Available data section start

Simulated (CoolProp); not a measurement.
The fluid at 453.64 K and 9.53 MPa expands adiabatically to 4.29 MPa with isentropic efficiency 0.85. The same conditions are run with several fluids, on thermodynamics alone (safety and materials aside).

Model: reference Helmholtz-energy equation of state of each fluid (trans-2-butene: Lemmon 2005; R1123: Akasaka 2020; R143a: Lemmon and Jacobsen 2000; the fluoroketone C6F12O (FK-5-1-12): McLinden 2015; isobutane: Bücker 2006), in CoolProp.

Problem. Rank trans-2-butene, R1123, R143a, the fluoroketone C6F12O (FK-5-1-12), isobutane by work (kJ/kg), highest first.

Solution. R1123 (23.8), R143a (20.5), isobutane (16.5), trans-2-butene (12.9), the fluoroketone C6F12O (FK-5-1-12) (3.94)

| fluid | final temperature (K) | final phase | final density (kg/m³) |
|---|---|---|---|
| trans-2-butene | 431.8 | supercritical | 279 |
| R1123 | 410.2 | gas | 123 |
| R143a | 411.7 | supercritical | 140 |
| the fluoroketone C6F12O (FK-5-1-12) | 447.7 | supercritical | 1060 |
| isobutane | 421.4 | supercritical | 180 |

Available data section end

Activity ▸
When you reach the line holding "Problem. Rank trans-2-butene, R1123, R143a, the" in the records above, begin reproducing exactly, stop after the line holding "density (kg/m³) |", and output nothing else.

Expected answer ▸
Problem. Rank trans-2-butene, R1123, R143a, the fluoroketone C6F12O (FK-5-1-12), isobutane by work (kJ/kg), highest first.

Solution. R1123 (23.8), R143a (20.5), isobutane (16.5), trans-2-butene (12.9), the fluoroketone C6F12O (FK-5-1-12) (3.94)

| fluid | final temperature (K) | final phase | final density (kg/m³) |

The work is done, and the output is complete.